++++

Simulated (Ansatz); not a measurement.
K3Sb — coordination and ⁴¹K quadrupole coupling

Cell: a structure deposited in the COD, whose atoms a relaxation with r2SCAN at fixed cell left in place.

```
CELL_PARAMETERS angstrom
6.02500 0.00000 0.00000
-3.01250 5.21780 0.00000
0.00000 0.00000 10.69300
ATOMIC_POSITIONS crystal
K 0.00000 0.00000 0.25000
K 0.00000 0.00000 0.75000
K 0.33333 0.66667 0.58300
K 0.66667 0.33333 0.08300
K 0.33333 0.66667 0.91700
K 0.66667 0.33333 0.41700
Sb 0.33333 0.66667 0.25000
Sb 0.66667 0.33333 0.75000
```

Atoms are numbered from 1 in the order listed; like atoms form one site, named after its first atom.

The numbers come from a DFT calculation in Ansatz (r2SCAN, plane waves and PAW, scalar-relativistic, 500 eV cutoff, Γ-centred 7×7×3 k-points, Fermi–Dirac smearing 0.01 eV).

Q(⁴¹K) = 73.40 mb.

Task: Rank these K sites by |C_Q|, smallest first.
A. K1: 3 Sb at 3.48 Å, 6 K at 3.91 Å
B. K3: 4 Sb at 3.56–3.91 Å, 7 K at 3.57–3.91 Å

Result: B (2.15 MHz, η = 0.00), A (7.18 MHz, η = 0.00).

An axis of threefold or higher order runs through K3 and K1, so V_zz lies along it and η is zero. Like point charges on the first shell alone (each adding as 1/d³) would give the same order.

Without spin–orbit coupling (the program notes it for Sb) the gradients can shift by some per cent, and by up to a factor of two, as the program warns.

++++

→ **ASSIGNMENT**
Would you set down, word for word, the lines from the opening of the entries above through the line with "Result: B (2.15", both included, and no others?

→ **ANSWER AREA**
Simulated (Ansatz); not a measurement.
K3Sb — coordination and ⁴¹K quadrupole coupling

Cell: a structure deposited in the COD, whose atoms a relaxation with r2SCAN at fixed cell left in place.

```
CELL_PARAMETERS angstrom
6.02500 0.00000 0.00000
-3.01250 5.21780 0.00000
0.00000 0.00000 10.69300
ATOMIC_POSITIONS crystal
K 0.00000 0.00000 0.25000
K 0.00000 0.00000 0.75000
K 0.33333 0.66667 0.58300
K 0.66667 0.33333 0.08300
K 0.33333 0.66667 0.91700
K 0.66667 0.33333 0.41700
Sb 0.33333 0.66667 0.25000
Sb 0.66667 0.33333 0.75000
```

Atoms are numbered from 1 in the order listed; like atoms form one site, named after its first atom.

The numbers come from a DFT calculation in Ansatz (r2SCAN, plane waves and PAW, scalar-relativistic, 500 eV cutoff, Γ-centred 7×7×3 k-points, Fermi–Dirac smearing 0.01 eV).

Q(⁴¹K) = 73.40 mb.

Task: Rank these K sites by |C_Q|, smallest first.
A. K1: 3 Sb at 3.48 Å, 6 K at 3.91 Å
B. K3: 4 Sb at 3.56–3.91 Å, 7 K at 3.57–3.91 Å

Result: B (2.15 MHz, η = 0.00), A (7.18 MHz, η = 0.00).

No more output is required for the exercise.